/---
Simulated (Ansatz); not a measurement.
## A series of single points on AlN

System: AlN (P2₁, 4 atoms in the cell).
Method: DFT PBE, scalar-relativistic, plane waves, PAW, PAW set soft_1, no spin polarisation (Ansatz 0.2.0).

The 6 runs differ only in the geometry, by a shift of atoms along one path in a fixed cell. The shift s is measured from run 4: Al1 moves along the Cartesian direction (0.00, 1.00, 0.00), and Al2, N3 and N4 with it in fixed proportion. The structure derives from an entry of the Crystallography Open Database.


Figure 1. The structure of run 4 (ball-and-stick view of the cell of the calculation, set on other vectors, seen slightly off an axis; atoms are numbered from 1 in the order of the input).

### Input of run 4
\---

● WORK ITEM
A word-for-word copy of all the material is the required answer.

● WRITTEN REPLY
Simulated (Ansatz); not a measurement.
## A series of single points on AlN

System: AlN (P2₁, 4 atoms in the cell).
Method: DFT PBE, scalar-relativistic, plane waves, PAW, PAW set soft_1, no spin polarisation (Ansatz 0.2.0).

The 6 runs differ only in the geometry, by a shift of atoms along one path in a fixed cell. The shift s is measured from run 4: Al1 moves along the Cartesian direction (0.00, 1.00, 0.00), and Al2, N3 and N4 with it in fixed proportion. The structure derives from an entry of the Crystallography Open Database.


Figure 1. The structure of run 4 (ball-and-stick view of the cell of the calculation, set on other vectors, seen slightly off an axis; atoms are numbered from 1 in the order of the input).

### Input of run 4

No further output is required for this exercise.